Dataset excerpts ::
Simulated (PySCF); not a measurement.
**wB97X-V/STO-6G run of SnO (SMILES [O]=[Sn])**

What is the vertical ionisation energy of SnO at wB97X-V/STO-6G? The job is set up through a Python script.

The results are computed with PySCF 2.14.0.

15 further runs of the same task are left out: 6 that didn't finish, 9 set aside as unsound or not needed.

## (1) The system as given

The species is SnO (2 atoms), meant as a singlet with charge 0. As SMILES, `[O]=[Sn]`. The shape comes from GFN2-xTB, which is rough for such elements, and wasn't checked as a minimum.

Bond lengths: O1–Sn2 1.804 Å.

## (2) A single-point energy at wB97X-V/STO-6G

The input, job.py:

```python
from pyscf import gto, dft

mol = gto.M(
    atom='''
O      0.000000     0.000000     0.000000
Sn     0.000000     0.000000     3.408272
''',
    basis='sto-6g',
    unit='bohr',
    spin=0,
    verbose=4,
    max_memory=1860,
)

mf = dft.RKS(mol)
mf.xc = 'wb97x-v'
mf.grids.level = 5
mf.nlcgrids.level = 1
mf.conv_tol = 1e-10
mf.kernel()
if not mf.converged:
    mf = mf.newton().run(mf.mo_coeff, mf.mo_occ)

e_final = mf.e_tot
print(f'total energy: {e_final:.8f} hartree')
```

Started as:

Work order ::
All of the entries, from the first line to the last, should be duplicated exactly.

Task solution ::
Simulated (PySCF); not a measurement.
**wB97X-V/STO-6G run of SnO (SMILES [O]=[Sn])**

What is the vertical ionisation energy of SnO at wB97X-V/STO-6G? The job is set up through a Python script.

The results are computed with PySCF 2.14.0.

15 further runs of the same task are left out: 6 that didn't finish, 9 set aside as unsound or not needed.

## (1) The system as given

The species is SnO (2 atoms), meant as a singlet with charge 0. As SMILES, `[O]=[Sn]`. The shape comes from GFN2-xTB, which is rough for such elements, and wasn't checked as a minimum.

Bond lengths: O1–Sn2 1.804 Å.

## (2) A single-point energy at wB97X-V/STO-6G

The input, job.py:

```python
from pyscf import gto, dft

mol = gto.M(
    atom='''
O      0.000000     0.000000     0.000000
Sn     0.000000     0.000000     3.408272
''',
    basis='sto-6g',
    unit='bohr',
    spin=0,
    verbose=4,
    max_memory=1860,
)

mf = dft.RKS(mol)
mf.xc = 'wb97x-v'
mf.grids.level = 5
mf.nlcgrids.level = 1
mf.conv_tol = 1e-10
mf.kernel()
if not mf.converged:
    mf = mf.newton().run(mf.mo_coeff, mf.mo_occ)

e_final = mf.e_tot
print(f'total energy: {e_final:.8f} hartree')
```

Started as:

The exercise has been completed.